**Given records:**
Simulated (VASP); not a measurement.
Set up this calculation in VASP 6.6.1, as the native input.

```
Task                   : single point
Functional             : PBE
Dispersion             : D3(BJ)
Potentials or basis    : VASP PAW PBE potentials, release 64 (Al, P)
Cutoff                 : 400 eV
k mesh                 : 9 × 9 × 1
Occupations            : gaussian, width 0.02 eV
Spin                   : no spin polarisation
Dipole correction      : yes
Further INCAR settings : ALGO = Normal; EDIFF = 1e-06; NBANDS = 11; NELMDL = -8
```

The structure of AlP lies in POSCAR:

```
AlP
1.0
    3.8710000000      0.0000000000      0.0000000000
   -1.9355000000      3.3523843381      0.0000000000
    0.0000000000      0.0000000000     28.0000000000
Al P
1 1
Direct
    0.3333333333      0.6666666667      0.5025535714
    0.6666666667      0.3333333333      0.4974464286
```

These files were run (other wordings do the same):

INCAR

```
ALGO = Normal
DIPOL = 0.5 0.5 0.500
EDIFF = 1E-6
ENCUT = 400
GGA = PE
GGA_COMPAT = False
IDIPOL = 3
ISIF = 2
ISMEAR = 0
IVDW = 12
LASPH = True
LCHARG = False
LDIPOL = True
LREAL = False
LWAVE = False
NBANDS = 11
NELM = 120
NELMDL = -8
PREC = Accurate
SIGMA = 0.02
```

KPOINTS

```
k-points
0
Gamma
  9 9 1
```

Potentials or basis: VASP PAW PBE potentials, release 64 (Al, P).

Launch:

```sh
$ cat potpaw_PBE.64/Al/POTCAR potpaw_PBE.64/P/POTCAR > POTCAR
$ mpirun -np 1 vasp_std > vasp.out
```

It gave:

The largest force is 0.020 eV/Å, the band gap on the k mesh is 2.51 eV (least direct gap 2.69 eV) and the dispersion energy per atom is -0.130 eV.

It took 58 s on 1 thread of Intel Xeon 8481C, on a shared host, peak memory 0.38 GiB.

**Task item:** Copy the entries above exactly, but only from the line holding "These files were" through the line holding "The largest force", both included.

**Response box:**
These files were run (other wordings do the same):

INCAR

```
ALGO = Normal
DIPOL = 0.5 0.5 0.500
EDIFF = 1E-6
ENCUT = 400
GGA = PE
GGA_COMPAT = False
IDIPOL = 3
ISIF = 2
ISMEAR = 0
IVDW = 12
LASPH = True
LCHARG = False
LDIPOL = True
LREAL = False
LWAVE = False
NBANDS = 11
NELM = 120
NELMDL = -8
PREC = Accurate
SIGMA = 0.02
```

KPOINTS

```
k-points
0
Gamma
  9 9 1
```

Potentials or basis: VASP PAW PBE potentials, release 64 (Al, P).

Launch:

```sh
$ cat potpaw_PBE.64/Al/POTCAR potpaw_PBE.64/P/POTCAR > POTCAR
$ mpirun -np 1 vasp_std > vasp.out
```

It gave:

The largest force is 0.020 eV/Å, the band gap on the k mesh is 2.51 eV (least direct gap 2.69 eV) and the dispersion energy per atom is -0.130 eV.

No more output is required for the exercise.